WORK REQUEST: Retype the whole listing that follows, line for line.

RECORDS PROVIDED:
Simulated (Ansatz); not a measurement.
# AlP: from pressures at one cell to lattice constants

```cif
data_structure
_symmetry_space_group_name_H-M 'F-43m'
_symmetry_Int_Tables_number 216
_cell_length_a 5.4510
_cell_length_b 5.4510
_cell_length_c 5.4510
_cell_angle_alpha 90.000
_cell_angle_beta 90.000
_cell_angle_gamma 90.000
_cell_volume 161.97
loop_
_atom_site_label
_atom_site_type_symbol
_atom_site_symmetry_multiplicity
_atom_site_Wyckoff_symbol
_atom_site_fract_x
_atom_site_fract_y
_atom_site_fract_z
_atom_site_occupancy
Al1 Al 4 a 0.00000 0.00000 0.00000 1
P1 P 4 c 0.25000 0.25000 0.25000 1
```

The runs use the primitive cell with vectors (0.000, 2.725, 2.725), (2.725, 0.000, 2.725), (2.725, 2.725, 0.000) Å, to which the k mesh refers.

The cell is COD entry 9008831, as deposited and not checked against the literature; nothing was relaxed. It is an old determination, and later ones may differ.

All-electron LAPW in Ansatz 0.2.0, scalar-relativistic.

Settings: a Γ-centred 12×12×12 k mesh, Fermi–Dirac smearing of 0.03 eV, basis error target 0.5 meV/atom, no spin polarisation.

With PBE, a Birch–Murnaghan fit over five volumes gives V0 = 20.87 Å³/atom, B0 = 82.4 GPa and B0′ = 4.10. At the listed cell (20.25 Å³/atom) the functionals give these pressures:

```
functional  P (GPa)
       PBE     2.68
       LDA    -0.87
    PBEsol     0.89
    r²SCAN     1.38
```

ANSWER SPACE:
Simulated (Ansatz); not a measurement.
# AlP: from pressures at one cell to lattice constants

```cif
data_structure
_symmetry_space_group_name_H-M 'F-43m'
_symmetry_Int_Tables_number 216
_cell_length_a 5.4510
_cell_length_b 5.4510
_cell_length_c 5.4510
_cell_angle_alpha 90.000
_cell_angle_beta 90.000
_cell_angle_gamma 90.000
_cell_volume 161.97
loop_
_atom_site_label
_atom_site_type_symbol
_atom_site_symmetry_multiplicity
_atom_site_Wyckoff_symbol
_atom_site_fract_x
_atom_site_fract_y
_atom_site_fract_z
_atom_site_occupancy
Al1 Al 4 a 0.00000 0.00000 0.00000 1
P1 P 4 c 0.25000 0.25000 0.25000 1
```

The runs use the primitive cell with vectors (0.000, 2.725, 2.725), (2.725, 0.000, 2.725), (2.725, 2.725, 0.000) Å, to which the k mesh refers.

The cell is COD entry 9008831, as deposited and not checked against the literature; nothing was relaxed. It is an old determination, and later ones may differ.

All-electron LAPW in Ansatz 0.2.0, scalar-relativistic.

Settings: a Γ-centred 12×12×12 k mesh, Fermi–Dirac smearing of 0.03 eV, basis error target 0.5 meV/atom, no spin polarisation.

With PBE, a Birch–Murnaghan fit over five volumes gives V0 = 20.87 Å³/atom, B0 = 82.4 GPa and B0′ = 4.10. At the listed cell (20.25 Å³/atom) the functionals give these pressures:

```
functional  P (GPa)
       PBE     2.68
       LDA    -0.87
    PBEsol     0.89
    r²SCAN     1.38
```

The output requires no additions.